> [Task item]
Give again only those lines from the start of the entries through the line holding "Relaxation of a", leaving them as they are.

> [Entries shown]
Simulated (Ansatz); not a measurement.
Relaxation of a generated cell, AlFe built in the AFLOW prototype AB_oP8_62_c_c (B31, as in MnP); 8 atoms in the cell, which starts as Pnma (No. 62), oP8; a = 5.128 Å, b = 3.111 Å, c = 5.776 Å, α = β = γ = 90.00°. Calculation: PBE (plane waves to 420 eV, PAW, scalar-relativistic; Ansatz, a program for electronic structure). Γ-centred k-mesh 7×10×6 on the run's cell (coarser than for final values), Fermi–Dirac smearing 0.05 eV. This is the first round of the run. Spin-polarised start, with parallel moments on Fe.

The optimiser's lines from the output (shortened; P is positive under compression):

> [Task result]
Simulated (Ansatz); not a measurement.
Relaxation of a generated cell, AlFe built in the AFLOW prototype AB_oP8_62_c_c (B31, as in MnP); 8 atoms in the cell, which starts as Pnma (No. 62), oP8; a = 5.128 Å, b = 3.111 Å, c = 5.776 Å, α = β = γ = 90.00°. Calculation: PBE (plane waves to 420 eV, PAW, scalar-relativistic; Ansatz, a program for electronic structure). Γ-centred k-mesh 7×10×6 on the run's cell (coarser than for final values), Fermi–Dirac smearing 0.05 eV. This is the first round of the run. Spin-polarised start, with parallel moments on Fe.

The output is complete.